> **Work item**
Copy each entry below exactly as it reads.

> **Records supplied**
▼

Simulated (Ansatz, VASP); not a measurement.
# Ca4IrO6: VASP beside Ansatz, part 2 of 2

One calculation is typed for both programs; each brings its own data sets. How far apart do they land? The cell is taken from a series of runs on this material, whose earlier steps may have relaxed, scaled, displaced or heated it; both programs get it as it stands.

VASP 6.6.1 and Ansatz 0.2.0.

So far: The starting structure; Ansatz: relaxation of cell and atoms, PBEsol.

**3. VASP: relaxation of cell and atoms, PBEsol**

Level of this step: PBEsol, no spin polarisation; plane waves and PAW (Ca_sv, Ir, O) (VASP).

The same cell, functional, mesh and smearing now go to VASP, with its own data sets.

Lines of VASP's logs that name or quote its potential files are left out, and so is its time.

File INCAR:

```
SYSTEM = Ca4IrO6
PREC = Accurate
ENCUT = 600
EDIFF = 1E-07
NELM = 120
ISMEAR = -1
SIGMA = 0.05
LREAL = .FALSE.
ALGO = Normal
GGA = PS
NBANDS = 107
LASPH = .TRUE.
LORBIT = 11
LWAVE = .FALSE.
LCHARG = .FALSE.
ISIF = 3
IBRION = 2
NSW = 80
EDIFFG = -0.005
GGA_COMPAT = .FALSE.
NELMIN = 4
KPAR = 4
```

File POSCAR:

▲

> **Worked solution**
Simulated (Ansatz, VASP); not a measurement.
# Ca4IrO6: VASP beside Ansatz, part 2 of 2

One calculation is typed for both programs; each brings its own data sets. How far apart do they land? The cell is taken from a series of runs on this material, whose earlier steps may have relaxed, scaled, displaced or heated it; both programs get it as it stands.

VASP 6.6.1 and Ansatz 0.2.0.

So far: The starting structure; Ansatz: relaxation of cell and atoms, PBEsol.

**3. VASP: relaxation of cell and atoms, PBEsol**

Level of this step: PBEsol, no spin polarisation; plane waves and PAW (Ca_sv, Ir, O) (VASP).

The same cell, functional, mesh and smearing now go to VASP, with its own data sets.

Lines of VASP's logs that name or quote its potential files are left out, and so is its time.

File INCAR:

```
SYSTEM = Ca4IrO6
PREC = Accurate
ENCUT = 600
EDIFF = 1E-07
NELM = 120
ISMEAR = -1
SIGMA = 0.05
LREAL = .FALSE.
ALGO = Normal
GGA = PS
NBANDS = 107
LASPH = .TRUE.
LORBIT = 11
LWAVE = .FALSE.
LCHARG = .FALSE.
ISIF = 3
IBRION = 2
NSW = 80
EDIFFG = -0.005
GGA_COMPAT = .FALSE.
NELMIN = 4
KPAR = 4
```

File POSCAR:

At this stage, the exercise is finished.